--

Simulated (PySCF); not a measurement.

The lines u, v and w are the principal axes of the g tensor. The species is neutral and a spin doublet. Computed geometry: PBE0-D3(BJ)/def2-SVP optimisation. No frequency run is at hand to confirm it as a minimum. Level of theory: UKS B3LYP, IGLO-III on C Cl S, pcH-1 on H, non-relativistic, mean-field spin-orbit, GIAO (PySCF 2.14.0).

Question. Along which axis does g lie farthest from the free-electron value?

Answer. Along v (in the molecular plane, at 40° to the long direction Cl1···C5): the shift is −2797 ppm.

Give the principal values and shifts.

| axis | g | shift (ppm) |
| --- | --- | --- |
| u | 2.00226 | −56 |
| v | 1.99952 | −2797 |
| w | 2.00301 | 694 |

--

• Required action:
There is a line with "2.00226 | −56 |" and a line with "1.99952 | −2797 |" above. Copy exactly those two lines and all lines between them, with nothing else.

• Your solution:
| u | 2.00226 | −56 |
| v | 1.99952 | −2797 |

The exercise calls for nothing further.